→ Work item
When you reach the line containing "Aim: for this", include it and stop; until then, return each line of the material exactly, starting with the first.

→ Entries supplied
════
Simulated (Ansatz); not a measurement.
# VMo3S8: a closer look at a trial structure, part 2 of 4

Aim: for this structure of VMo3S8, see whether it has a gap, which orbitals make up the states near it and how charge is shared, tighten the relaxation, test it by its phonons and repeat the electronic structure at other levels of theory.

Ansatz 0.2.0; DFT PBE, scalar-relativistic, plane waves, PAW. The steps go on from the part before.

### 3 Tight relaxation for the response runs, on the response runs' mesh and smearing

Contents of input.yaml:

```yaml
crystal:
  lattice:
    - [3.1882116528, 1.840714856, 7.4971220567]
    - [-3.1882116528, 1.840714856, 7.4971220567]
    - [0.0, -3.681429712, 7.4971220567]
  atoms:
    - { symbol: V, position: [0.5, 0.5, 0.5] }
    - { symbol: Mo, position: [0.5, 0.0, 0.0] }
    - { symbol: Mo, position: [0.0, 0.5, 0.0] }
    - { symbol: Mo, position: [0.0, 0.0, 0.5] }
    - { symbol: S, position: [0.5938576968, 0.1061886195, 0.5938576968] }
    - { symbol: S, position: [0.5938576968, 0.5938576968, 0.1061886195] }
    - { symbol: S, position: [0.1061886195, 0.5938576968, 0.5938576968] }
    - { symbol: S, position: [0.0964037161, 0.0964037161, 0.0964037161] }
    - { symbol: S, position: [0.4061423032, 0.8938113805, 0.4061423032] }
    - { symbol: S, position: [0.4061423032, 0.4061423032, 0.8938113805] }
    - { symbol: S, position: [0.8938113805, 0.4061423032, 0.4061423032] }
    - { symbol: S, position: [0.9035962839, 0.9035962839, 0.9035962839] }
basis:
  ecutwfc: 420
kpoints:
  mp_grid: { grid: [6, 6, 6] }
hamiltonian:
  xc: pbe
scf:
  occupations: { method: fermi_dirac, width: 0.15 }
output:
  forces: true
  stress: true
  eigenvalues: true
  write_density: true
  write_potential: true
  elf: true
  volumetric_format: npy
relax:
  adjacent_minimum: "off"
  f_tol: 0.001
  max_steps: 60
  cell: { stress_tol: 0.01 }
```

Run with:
════

→ Exercise result
Simulated (Ansatz); not a measurement.
# VMo3S8: a closer look at a trial structure, part 2 of 4

Aim: for this structure of VMo3S8, see whether it has a gap, which orbitals make up the states near it and how charge is shared, tighten the relaxation, test it by its phonons and repeat the electronic structure at other levels of theory.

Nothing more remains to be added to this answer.